▶ Given information:
# # #

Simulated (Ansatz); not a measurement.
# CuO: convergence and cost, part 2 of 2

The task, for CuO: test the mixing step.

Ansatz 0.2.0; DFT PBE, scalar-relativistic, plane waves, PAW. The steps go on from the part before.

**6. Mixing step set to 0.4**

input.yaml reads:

# # #

▶ Work instruction: Your answer should contain every entry, transcribed exactly.

▶ Response box:
Simulated (Ansatz); not a measurement.
# CuO: convergence and cost, part 2 of 2

The task, for CuO: test the mixing step.

Ansatz 0.2.0; DFT PBE, scalar-relativistic, plane waves, PAW. The steps go on from the part before.

**6. Mixing step set to 0.4**

input.yaml reads:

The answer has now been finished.